#### ASSIGNED TASK:
Transcribe all of the data, leaving nothing out and changing nothing.

◇ ◇ ◇
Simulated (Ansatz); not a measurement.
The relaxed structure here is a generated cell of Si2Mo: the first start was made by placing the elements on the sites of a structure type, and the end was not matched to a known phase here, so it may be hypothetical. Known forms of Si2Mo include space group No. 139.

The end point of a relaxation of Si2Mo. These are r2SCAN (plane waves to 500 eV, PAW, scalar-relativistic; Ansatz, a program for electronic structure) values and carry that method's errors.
◇ ◇ ◇

#### ANSWER SECTION:
Simulated (Ansatz); not a measurement.
The relaxed structure here is a generated cell of Si2Mo: the first start was made by placing the elements on the sites of a structure type, and the end was not matched to a known phase here, so it may be hypothetical. Known forms of Si2Mo include space group No. 139.

The end point of a relaxation of Si2Mo. These are r2SCAN (plane waves to 500 eV, PAW, scalar-relativistic; Ansatz, a program for electronic structure) values and carry that method's errors.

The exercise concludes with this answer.